**ASSIGNED TASK:**
Copy the entries exactly. Leave nothing out and add nothing.

**RECORD SET:**
────

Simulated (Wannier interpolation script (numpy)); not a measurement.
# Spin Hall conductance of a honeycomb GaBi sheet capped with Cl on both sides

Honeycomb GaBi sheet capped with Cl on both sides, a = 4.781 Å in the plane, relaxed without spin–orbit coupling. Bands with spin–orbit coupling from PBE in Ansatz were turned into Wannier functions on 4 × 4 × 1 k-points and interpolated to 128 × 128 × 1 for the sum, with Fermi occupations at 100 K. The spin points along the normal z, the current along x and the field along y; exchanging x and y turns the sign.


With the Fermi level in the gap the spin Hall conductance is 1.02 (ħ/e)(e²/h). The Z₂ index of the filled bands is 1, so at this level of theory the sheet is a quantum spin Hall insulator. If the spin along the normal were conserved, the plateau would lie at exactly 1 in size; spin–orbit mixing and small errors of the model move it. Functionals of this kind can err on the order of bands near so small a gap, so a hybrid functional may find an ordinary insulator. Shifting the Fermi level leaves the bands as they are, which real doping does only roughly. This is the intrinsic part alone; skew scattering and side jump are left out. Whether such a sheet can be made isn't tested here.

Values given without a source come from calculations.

────

**YOUR RESPONSE:**
Simulated (Wannier interpolation script (numpy)); not a measurement.
# Spin Hall conductance of a honeycomb GaBi sheet capped with Cl on both sides

Honeycomb GaBi sheet capped with Cl on both sides, a = 4.781 Å in the plane, relaxed without spin–orbit coupling. Bands with spin–orbit coupling from PBE in Ansatz were turned into Wannier functions on 4 × 4 × 1 k-points and interpolated to 128 × 128 × 1 for the sum, with Fermi occupations at 100 K. The spin points along the normal z, the current along x and the field along y; exchanging x and y turns the sign.


With the Fermi level in the gap the spin Hall conductance is 1.02 (ħ/e)(e²/h). The Z₂ index of the filled bands is 1, so at this level of theory the sheet is a quantum spin Hall insulator. If the spin along the normal were conserved, the plateau would lie at exactly 1 in size; spin–orbit mixing and small errors of the model move it. Functionals of this kind can err on the order of bands near so small a gap, so a hybrid functional may find an ordinary insulator. Shifting the Fermi level leaves the bands as they are, which real doping does only roughly. This is the intrinsic part alone; skew scattering and side jump are left out. Whether such a sheet can be made isn't tested here.

Values given without a source come from calculations.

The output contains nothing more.